Excerpted data —
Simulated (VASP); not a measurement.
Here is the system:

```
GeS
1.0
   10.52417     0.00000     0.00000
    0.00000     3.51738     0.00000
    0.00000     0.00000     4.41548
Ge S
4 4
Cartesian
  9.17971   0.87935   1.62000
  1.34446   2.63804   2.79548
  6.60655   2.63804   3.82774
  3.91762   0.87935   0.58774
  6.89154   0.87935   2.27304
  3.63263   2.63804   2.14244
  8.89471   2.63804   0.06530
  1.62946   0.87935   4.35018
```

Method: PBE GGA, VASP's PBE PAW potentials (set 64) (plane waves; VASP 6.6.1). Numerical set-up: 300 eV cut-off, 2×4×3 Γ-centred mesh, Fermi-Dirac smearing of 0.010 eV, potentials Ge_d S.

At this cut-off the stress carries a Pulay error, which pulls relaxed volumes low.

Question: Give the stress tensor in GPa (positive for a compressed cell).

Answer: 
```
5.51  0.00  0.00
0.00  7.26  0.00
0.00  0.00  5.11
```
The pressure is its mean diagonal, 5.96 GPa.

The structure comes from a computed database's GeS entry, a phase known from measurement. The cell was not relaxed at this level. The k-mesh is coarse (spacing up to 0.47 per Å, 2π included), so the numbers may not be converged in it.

Task item — Transcribe every line of the records, keeping each one exact.

Written reply —
Simulated (VASP); not a measurement.
Here is the system:

```
GeS
1.0
   10.52417     0.00000     0.00000
    0.00000     3.51738     0.00000
    0.00000     0.00000     4.41548
Ge S
4 4
Cartesian
  9.17971   0.87935   1.62000
  1.34446   2.63804   2.79548
  6.60655   2.63804   3.82774
  3.91762   0.87935   0.58774
  6.89154   0.87935   2.27304
  3.63263   2.63804   2.14244
  8.89471   2.63804   0.06530
  1.62946   0.87935   4.35018
```

Method: PBE GGA, VASP's PBE PAW potentials (set 64) (plane waves; VASP 6.6.1). Numerical set-up: 300 eV cut-off, 2×4×3 Γ-centred mesh, Fermi-Dirac smearing of 0.010 eV, potentials Ge_d S.

At this cut-off the stress carries a Pulay error, which pulls relaxed volumes low.

Question: Give the stress tensor in GPa (positive for a compressed cell).

Answer: 
```
5.51  0.00  0.00
0.00  7.26  0.00
0.00  0.00  5.11
```
The pressure is its mean diagonal, 5.96 GPa.

The structure comes from a computed database's GeS entry, a phase known from measurement. The cell was not relaxed at this level. The k-mesh is coarse (spacing up to 0.47 per Å, 2π included), so the numbers may not be converged in it.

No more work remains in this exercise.